****************************************

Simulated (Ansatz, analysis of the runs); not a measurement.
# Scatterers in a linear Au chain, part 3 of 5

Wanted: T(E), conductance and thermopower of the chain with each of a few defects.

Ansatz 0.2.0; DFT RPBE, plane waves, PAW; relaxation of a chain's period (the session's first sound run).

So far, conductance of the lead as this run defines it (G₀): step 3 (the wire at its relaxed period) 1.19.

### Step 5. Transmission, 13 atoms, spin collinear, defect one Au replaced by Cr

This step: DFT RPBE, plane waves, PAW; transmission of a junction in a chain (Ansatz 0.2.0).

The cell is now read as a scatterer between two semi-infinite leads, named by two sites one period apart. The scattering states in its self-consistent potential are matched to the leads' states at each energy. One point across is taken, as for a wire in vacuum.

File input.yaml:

****************************************

● **ACTIVITY**: Retype the first line of the entries and every line after it, please, through the line that contains "The cell is". Add nothing.

● **SOLUTION**:
Simulated (Ansatz, analysis of the runs); not a measurement.
# Scatterers in a linear Au chain, part 3 of 5

Wanted: T(E), conductance and thermopower of the chain with each of a few defects.

Ansatz 0.2.0; DFT RPBE, plane waves, PAW; relaxation of a chain's period (the session's first sound run).

So far, conductance of the lead as this run defines it (G₀): step 3 (the wire at its relaxed period) 1.19.

### Step 5. Transmission, 13 atoms, spin collinear, defect one Au replaced by Cr

This step: DFT RPBE, plane waves, PAW; transmission of a junction in a chain (Ansatz 0.2.0).

The cell is now read as a scatterer between two semi-infinite leads, named by two sites one period apart. The scattering states in its self-consistent potential are matched to the leads' states at each energy. One point across is taken, as for a wire in vacuum.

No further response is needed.